▶ **Assignment**
Please write out the listing beneath this sentence exactly, from its first line to the line with "Computed with the", and stop there.

-- Given information follows --
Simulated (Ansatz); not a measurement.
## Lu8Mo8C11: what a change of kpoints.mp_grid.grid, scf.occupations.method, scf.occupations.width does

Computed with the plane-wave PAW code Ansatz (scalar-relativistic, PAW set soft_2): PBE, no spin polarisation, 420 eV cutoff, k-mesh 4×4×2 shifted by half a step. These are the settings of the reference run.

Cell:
-- Given information concluded --

▶ **Written solution**
Simulated (Ansatz); not a measurement.
## Lu8Mo8C11: what a change of kpoints.mp_grid.grid, scf.occupations.method, scf.occupations.width does

Computed with the plane-wave PAW code Ansatz (scalar-relativistic, PAW set soft_2): PBE, no spin polarisation, 420 eV cutoff, k-mesh 4×4×2 shifted by half a step. These are the settings of the reference run.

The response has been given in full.